Work task:
All of the data that appears below is to be given again precisely as written.

_ _ _ _ _ _ _

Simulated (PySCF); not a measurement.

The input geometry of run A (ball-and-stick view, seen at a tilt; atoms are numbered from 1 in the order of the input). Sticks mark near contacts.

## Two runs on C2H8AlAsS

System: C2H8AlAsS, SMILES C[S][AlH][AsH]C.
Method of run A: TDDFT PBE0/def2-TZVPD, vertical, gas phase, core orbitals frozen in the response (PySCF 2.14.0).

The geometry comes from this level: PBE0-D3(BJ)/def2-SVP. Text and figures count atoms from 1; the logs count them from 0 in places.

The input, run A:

_ _ _ _ _ _ _

Your solution:
Simulated (PySCF); not a measurement.

The input geometry of run A (ball-and-stick view, seen at a tilt; atoms are numbered from 1 in the order of the input). Sticks mark near contacts.

## Two runs on C2H8AlAsS

System: C2H8AlAsS, SMILES C[S][AlH][AsH]C.
Method of run A: TDDFT PBE0/def2-TZVPD, vertical, gas phase, core orbitals frozen in the response (PySCF 2.14.0).

The geometry comes from this level: PBE0-D3(BJ)/def2-SVP. Text and figures count atoms from 1; the logs count them from 0 in places.

The input, run A:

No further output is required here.